__DATASET EXTRACT__:
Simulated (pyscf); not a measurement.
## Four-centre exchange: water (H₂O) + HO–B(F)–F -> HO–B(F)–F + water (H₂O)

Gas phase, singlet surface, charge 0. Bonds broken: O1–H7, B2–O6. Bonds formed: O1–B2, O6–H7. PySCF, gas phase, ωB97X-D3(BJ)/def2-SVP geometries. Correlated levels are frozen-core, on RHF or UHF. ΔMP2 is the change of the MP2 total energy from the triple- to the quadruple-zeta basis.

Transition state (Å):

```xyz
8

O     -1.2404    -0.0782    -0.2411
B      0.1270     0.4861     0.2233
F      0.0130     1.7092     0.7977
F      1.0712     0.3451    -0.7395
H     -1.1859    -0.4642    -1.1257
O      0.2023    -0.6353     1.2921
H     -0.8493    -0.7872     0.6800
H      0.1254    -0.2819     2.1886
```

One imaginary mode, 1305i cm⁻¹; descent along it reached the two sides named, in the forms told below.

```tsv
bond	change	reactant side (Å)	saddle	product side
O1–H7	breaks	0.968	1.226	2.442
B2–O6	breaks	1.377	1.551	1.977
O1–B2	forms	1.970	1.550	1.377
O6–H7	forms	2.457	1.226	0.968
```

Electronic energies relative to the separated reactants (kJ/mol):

__REQUIREMENT__: Keep to the lines above, from the first one through the line where "## Four-centre exchange: water" appears, and copy them exactly.

__RESPONSE AREA__:
Simulated (pyscf); not a measurement.
## Four-centre exchange: water (H₂O) + HO–B(F)–F -> HO–B(F)–F + water (H₂O)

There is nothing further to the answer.